From the opening line of the records through the line bearing "Potentials or basis: VASP", set down every line exactly.

══ Data section

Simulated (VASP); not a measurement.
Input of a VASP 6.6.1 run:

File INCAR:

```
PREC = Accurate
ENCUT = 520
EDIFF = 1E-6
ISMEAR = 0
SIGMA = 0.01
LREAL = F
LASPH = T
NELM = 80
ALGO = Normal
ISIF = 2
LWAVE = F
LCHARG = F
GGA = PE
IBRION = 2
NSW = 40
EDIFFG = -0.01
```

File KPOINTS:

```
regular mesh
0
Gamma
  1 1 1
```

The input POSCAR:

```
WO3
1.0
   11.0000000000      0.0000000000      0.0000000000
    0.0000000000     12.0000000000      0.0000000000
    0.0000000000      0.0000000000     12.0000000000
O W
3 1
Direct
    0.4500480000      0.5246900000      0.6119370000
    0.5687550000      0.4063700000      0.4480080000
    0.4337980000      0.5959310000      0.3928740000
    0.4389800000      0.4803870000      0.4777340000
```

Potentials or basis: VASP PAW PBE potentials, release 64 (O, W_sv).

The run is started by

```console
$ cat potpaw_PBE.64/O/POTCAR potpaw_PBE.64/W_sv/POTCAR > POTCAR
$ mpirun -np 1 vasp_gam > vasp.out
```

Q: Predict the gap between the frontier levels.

════

Worked solution
Simulated (VASP); not a measurement.
Input of a VASP 6.6.1 run:

File INCAR:

```
PREC = Accurate
ENCUT = 520
EDIFF = 1E-6
ISMEAR = 0
SIGMA = 0.01
LREAL = F
LASPH = T
NELM = 80
ALGO = Normal
ISIF = 2
LWAVE = F
LCHARG = F
GGA = PE
IBRION = 2
NSW = 40
EDIFFG = -0.01
```

File KPOINTS:

```
regular mesh
0
Gamma
  1 1 1
```

The input POSCAR:

```
WO3
1.0
   11.0000000000      0.0000000000      0.0000000000
    0.0000000000     12.0000000000      0.0000000000
    0.0000000000      0.0000000000     12.0000000000
O W
3 1
Direct
    0.4500480000      0.5246900000      0.6119370000
    0.5687550000      0.4063700000      0.4480080000
    0.4337980000      0.5959310000      0.3928740000
    0.4389800000      0.4803870000      0.4777340000
```

Potentials or basis: VASP PAW PBE potentials, release 64 (O, W_sv).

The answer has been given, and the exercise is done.